SOURCE DATA:
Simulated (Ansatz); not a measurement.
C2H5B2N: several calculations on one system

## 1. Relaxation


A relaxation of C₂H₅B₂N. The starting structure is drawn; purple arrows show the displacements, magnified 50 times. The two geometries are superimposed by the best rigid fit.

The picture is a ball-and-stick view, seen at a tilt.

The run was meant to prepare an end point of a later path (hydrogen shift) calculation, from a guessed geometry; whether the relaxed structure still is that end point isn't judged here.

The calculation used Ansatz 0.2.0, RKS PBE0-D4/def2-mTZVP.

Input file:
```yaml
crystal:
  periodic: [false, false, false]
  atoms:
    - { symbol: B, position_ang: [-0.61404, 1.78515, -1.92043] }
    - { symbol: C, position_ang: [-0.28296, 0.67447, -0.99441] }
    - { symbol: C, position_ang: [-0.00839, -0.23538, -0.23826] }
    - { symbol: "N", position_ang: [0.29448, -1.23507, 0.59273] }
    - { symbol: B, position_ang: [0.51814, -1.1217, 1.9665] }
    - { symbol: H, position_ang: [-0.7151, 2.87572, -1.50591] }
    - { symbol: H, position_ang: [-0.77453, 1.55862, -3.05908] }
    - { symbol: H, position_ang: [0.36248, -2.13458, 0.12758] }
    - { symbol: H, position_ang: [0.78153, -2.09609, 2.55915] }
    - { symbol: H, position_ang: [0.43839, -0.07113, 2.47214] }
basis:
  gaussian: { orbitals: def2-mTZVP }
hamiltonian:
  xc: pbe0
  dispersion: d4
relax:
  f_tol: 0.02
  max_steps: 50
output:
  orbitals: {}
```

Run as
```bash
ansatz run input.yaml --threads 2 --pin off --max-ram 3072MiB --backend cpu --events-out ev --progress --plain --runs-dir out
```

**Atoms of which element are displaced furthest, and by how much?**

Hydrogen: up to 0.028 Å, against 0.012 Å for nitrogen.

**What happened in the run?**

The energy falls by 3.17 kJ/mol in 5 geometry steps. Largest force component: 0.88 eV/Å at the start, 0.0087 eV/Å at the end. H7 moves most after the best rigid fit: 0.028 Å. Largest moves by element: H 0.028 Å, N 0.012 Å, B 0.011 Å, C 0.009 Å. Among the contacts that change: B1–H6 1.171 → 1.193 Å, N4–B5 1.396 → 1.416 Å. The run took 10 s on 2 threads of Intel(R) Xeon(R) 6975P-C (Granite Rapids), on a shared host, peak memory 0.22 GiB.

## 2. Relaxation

BRIEF: In the listing above, please copy exactly the lines from the first through the one that contains "The picture is", and no others.

EXERCISE RESPONSE:
Simulated (Ansatz); not a measurement.
C2H5B2N: several calculations on one system

## 1. Relaxation


A relaxation of C₂H₅B₂N. The starting structure is drawn; purple arrows show the displacements, magnified 50 times. The two geometries are superimposed by the best rigid fit.

The picture is a ball-and-stick view, seen at a tilt.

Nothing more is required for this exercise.